__Requirement__.
Reproduce the records exactly through the line with "# O3HfV, PBEsol".

__Dataset content__.
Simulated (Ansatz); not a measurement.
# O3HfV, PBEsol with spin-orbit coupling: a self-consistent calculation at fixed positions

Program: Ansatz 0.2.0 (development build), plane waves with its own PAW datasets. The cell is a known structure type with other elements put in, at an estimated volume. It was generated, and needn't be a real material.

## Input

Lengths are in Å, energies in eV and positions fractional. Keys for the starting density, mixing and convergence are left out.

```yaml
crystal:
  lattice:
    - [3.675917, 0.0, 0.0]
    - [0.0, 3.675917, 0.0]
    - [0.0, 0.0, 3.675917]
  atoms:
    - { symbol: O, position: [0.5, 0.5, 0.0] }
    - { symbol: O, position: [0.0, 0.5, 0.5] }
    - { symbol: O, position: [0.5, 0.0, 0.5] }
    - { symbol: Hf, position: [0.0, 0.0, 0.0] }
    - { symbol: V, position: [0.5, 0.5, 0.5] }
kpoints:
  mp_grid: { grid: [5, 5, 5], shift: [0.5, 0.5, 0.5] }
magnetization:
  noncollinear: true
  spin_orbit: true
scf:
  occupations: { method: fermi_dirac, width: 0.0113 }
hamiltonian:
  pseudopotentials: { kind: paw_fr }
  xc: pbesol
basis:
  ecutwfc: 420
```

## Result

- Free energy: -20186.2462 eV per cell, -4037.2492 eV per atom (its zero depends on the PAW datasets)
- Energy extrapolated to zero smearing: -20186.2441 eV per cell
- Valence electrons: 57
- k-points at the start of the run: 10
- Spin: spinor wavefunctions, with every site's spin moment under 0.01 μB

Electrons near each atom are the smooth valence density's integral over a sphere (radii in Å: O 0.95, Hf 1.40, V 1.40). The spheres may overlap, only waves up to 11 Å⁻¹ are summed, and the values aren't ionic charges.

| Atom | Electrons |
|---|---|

__Answer area__.
Simulated (Ansatz); not a measurement.
# O3HfV, PBEsol with spin-orbit coupling: a self-consistent calculation at fixed positions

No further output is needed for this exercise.